########################################
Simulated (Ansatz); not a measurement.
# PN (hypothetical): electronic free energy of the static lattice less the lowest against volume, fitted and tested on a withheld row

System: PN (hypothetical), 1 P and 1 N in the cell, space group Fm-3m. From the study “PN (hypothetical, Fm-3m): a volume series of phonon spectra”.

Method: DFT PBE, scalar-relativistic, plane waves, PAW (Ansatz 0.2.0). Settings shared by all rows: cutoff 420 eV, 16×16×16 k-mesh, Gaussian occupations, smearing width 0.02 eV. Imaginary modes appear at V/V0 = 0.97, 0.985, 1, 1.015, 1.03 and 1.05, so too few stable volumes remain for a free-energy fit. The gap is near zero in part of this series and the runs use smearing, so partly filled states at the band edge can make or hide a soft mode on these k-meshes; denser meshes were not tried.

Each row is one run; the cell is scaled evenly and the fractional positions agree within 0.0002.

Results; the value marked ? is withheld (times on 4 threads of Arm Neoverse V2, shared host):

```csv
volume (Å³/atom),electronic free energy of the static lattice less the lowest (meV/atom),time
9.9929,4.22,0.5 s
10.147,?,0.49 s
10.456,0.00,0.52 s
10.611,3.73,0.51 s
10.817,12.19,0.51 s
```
########################################

Work item:
The reply should consist solely of the lines above from the one that has "# PN (hypothetical): electronic" through the one that has "System: PN (hypothetical), 1", reproduced exactly.

Exercise output:
# PN (hypothetical): electronic free energy of the static lattice less the lowest against volume, fitted and tested on a withheld row

System: PN (hypothetical), 1 P and 1 N in the cell, space group Fm-3m. From the study “PN (hypothetical, Fm-3m): a volume series of phonon spectra”.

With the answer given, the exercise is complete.